▶ [Required action]:
Every line below between the one holding "Two geometries of" and the one holding "one is relaxed?**", inclusive, should be copied exactly, and no other line.

▶ [Recorded information]:
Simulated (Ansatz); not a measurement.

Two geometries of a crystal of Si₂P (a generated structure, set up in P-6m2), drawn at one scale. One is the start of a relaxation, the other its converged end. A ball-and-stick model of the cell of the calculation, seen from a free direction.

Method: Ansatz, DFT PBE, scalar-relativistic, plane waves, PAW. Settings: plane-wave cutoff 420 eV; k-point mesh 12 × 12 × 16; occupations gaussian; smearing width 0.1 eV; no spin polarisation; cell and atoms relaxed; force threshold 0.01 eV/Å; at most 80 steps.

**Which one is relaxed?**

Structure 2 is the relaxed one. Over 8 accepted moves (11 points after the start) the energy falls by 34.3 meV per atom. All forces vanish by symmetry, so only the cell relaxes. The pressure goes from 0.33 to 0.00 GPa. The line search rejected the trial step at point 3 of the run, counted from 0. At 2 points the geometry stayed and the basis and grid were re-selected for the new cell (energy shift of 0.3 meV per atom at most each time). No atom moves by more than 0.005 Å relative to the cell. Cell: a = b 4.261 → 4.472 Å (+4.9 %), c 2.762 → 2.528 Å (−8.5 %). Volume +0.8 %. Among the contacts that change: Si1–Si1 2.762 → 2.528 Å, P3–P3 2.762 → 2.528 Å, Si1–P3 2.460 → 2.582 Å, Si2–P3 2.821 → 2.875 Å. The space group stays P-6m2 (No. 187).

▶ [Exercise result]:
Two geometries of a crystal of Si₂P (a generated structure, set up in P-6m2), drawn at one scale. One is the start of a relaxation, the other its converged end. A ball-and-stick model of the cell of the calculation, seen from a free direction.

Method: Ansatz, DFT PBE, scalar-relativistic, plane waves, PAW. Settings: plane-wave cutoff 420 eV; k-point mesh 12 × 12 × 16; occupations gaussian; smearing width 0.1 eV; no spin polarisation; cell and atoms relaxed; force threshold 0.01 eV/Å; at most 80 steps.

**Which one is relaxed?**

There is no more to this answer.